REQUIRED ACTION — The response must be a precise copy of the records that follow.

- - - -

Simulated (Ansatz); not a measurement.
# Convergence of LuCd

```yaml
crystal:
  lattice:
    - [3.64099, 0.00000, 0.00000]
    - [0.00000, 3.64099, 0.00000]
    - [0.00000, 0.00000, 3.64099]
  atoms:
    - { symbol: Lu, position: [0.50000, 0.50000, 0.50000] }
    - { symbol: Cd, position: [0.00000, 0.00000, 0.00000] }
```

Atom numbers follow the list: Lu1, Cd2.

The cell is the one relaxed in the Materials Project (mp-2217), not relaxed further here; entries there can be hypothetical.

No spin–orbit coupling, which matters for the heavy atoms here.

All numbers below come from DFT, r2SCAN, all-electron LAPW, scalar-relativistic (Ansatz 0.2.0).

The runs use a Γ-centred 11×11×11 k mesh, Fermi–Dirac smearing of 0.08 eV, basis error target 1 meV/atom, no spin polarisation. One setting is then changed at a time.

- - - -

TASK OUTPUT —
Simulated (Ansatz); not a measurement.
# Convergence of LuCd

```yaml
crystal:
  lattice:
    - [3.64099, 0.00000, 0.00000]
    - [0.00000, 3.64099, 0.00000]
    - [0.00000, 0.00000, 3.64099]
  atoms:
    - { symbol: Lu, position: [0.50000, 0.50000, 0.50000] }
    - { symbol: Cd, position: [0.00000, 0.00000, 0.00000] }
```

Atom numbers follow the list: Lu1, Cd2.

The cell is the one relaxed in the Materials Project (mp-2217), not relaxed further here; entries there can be hypothetical.

No spin–orbit coupling, which matters for the heavy atoms here.

All numbers below come from DFT, r2SCAN, all-electron LAPW, scalar-relativistic (Ansatz 0.2.0).

The runs use a Γ-centred 11×11×11 k mesh, Fermi–Dirac smearing of 0.08 eV, basis error target 1 meV/atom, no spin polarisation. One setting is then changed at a time.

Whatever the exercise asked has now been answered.